═════ DATA SUPPLIED ═════
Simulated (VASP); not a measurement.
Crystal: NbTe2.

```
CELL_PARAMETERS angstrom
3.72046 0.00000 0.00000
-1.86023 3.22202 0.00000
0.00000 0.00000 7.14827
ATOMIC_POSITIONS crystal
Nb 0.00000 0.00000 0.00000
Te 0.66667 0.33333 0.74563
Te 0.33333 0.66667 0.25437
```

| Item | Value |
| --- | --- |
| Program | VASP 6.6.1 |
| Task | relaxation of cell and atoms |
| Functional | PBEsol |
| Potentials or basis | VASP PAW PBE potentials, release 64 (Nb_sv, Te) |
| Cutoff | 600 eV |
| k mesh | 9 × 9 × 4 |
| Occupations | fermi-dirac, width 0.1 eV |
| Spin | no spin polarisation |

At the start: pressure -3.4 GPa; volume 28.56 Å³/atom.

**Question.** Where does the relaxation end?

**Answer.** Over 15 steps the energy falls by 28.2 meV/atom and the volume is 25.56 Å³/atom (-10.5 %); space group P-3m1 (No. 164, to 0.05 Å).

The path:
═════

#### [WORK INSTRUCTION]
Output the data exactly, in full.

#### [PROBLEM SOLUTION]
Simulated (VASP); not a measurement.
Crystal: NbTe2.

```
CELL_PARAMETERS angstrom
3.72046 0.00000 0.00000
-1.86023 3.22202 0.00000
0.00000 0.00000 7.14827
ATOMIC_POSITIONS crystal
Nb 0.00000 0.00000 0.00000
Te 0.66667 0.33333 0.74563
Te 0.33333 0.66667 0.25437
```

| Item | Value |
| --- | --- |
| Program | VASP 6.6.1 |
| Task | relaxation of cell and atoms |
| Functional | PBEsol |
| Potentials or basis | VASP PAW PBE potentials, release 64 (Nb_sv, Te) |
| Cutoff | 600 eV |
| k mesh | 9 × 9 × 4 |
| Occupations | fermi-dirac, width 0.1 eV |
| Spin | no spin polarisation |

At the start: pressure -3.4 GPa; volume 28.56 Å³/atom.

**Question.** Where does the relaxation end?

**Answer.** Over 15 steps the energy falls by 28.2 meV/atom and the volume is 25.56 Å³/atom (-10.5 %); space group P-3m1 (No. 164, to 0.05 Å).

The path:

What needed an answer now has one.